▸ **Work order**
Beginning with the first line of the data below, extract each line up to and including the one containing "A model structure". Copy them exactly and add nothing.

[[ Data extract, beginning ]]

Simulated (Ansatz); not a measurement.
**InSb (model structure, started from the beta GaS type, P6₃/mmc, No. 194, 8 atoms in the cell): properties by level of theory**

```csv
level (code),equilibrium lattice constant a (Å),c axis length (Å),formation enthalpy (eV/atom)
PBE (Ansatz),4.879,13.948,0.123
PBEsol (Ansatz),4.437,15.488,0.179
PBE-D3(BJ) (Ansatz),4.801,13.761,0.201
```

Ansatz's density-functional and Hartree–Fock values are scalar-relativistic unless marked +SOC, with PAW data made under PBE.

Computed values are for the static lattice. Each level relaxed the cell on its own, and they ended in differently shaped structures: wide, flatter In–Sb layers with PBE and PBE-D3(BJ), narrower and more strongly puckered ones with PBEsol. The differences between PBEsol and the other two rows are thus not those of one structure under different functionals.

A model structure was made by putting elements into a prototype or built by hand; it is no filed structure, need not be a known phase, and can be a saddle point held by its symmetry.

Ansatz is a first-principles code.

[[ Data extract, end ]]

▸ **Answer section**
Simulated (Ansatz); not a measurement.
**InSb (model structure, started from the beta GaS type, P6₃/mmc, No. 194, 8 atoms in the cell): properties by level of theory**

```csv
level (code),equilibrium lattice constant a (Å),c axis length (Å),formation enthalpy (eV/atom)
PBE (Ansatz),4.879,13.948,0.123
PBEsol (Ansatz),4.437,15.488,0.179
PBE-D3(BJ) (Ansatz),4.801,13.761,0.201
```

Ansatz's density-functional and Hartree–Fock values are scalar-relativistic unless marked +SOC, with PAW data made under PBE.

Computed values are for the static lattice. Each level relaxed the cell on its own, and they ended in differently shaped structures: wide, flatter In–Sb layers with PBE and PBE-D3(BJ), narrower and more strongly puckered ones with PBEsol. The differences between PBEsol and the other two rows are thus not those of one structure under different functionals.

A model structure was made by putting elements into a prototype or built by hand; it is no filed structure, need not be a known phase, and can be a saddle point held by its symmetry.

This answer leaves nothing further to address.